:: DATASET CONTENT ::
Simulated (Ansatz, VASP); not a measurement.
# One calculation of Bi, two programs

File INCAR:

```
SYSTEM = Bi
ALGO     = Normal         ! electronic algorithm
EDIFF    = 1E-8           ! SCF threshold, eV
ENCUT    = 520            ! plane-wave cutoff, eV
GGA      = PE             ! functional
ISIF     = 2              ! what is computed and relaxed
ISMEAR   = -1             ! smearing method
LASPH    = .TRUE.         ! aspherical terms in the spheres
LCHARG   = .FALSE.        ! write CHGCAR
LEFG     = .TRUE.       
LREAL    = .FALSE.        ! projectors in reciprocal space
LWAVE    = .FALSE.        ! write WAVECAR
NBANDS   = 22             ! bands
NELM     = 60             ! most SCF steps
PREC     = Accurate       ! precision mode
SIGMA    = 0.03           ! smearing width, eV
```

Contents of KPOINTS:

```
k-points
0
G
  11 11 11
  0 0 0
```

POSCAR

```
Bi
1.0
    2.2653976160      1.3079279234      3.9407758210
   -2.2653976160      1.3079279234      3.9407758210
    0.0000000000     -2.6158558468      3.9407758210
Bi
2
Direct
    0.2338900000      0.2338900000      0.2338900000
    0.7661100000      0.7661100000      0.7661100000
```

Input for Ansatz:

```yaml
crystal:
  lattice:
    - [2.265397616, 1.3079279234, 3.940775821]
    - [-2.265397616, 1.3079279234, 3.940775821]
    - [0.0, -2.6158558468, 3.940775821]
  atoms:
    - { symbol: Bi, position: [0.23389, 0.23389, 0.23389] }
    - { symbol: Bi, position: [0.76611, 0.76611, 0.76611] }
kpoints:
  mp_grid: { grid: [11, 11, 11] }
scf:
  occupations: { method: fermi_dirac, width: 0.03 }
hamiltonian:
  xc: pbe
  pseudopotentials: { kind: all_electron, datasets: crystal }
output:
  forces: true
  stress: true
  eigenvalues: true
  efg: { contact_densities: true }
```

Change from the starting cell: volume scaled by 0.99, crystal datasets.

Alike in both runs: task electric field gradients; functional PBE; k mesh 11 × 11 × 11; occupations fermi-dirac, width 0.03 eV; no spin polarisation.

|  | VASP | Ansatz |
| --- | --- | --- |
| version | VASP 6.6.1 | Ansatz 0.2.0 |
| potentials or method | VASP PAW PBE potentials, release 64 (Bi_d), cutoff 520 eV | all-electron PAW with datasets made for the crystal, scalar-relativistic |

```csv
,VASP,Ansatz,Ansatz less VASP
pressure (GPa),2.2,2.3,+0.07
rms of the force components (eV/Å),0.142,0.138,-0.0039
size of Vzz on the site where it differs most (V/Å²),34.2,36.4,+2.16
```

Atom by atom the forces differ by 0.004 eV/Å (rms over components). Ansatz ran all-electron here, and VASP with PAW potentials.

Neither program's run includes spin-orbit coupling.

:: EXERCISE ::
Give back the records above exactly, limited to the lines between the one holding "Alike in both" and the one holding "Atom by atom", inclusive.

:: REPLY ::
Alike in both runs: task electric field gradients; functional PBE; k mesh 11 × 11 × 11; occupations fermi-dirac, width 0.03 eV; no spin polarisation.

|  | VASP | Ansatz |
| --- | --- | --- |
| version | VASP 6.6.1 | Ansatz 0.2.0 |
| potentials or method | VASP PAW PBE potentials, release 64 (Bi_d), cutoff 520 eV | all-electron PAW with datasets made for the crystal, scalar-relativistic |

```csv
,VASP,Ansatz,Ansatz less VASP
pressure (GPa),2.2,2.3,+0.07
rms of the force components (eV/Å),0.142,0.138,-0.0039
size of Vzz on the site where it differs most (V/Å²),34.2,36.4,+2.16
```

Atom by atom the forces differ by 0.004 eV/Å (rms over components). Ansatz ran all-electron here, and VASP with PAW potentials.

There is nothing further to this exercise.